START RAW DATA
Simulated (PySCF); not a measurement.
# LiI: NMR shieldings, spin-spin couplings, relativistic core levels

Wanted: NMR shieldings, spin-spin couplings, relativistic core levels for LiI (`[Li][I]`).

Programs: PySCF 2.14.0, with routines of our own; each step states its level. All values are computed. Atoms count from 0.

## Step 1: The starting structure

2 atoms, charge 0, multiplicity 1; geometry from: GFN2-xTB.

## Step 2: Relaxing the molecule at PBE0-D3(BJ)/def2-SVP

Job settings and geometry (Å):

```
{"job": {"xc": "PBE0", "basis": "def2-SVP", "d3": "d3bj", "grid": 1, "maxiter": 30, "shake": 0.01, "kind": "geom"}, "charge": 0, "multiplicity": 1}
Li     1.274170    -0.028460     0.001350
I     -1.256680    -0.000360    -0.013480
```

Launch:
END RAW DATA

● **EXERCISE**:
Print all the records exactly as written.

● **EXERCISE ANSWER**:
Simulated (PySCF); not a measurement.
# LiI: NMR shieldings, spin-spin couplings, relativistic core levels

Wanted: NMR shieldings, spin-spin couplings, relativistic core levels for LiI (`[Li][I]`).

Programs: PySCF 2.14.0, with routines of our own; each step states its level. All values are computed. Atoms count from 0.

## Step 1: The starting structure

2 atoms, charge 0, multiplicity 1; geometry from: GFN2-xTB.

## Step 2: Relaxing the molecule at PBE0-D3(BJ)/def2-SVP

Job settings and geometry (Å):

```
{"job": {"xc": "PBE0", "basis": "def2-SVP", "d3": "d3bj", "grid": 1, "maxiter": 30, "shake": 0.01, "kind": "geom"}, "charge": 0, "multiplicity": 1}
Li     1.274170    -0.028460     0.001350
I     -1.256680    -0.000360    -0.013480
```

Launch:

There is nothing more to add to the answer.